> _SUPPLIED MATERIAL_:
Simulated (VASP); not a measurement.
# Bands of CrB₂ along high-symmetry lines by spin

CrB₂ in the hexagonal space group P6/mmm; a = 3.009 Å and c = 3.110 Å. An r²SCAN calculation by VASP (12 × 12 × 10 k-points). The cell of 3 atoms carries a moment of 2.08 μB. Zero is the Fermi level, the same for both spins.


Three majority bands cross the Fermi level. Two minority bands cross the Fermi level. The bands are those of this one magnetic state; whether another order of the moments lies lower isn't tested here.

> _ASSIGNED TASK_: Retype every line up to and including the one that contains "CrB₂ in the", beginning at the first line of the records, with no edits.

> _TASK OUTPUT_:
Simulated (VASP); not a measurement.
# Bands of CrB₂ along high-symmetry lines by spin

CrB₂ in the hexagonal space group P6/mmm; a = 3.009 Å and c = 3.110 Å. An r²SCAN calculation by VASP (12 × 12 × 10 k-points). The cell of 3 atoms carries a moment of 2.08 μB. Zero is the Fermi level, the same for both spins.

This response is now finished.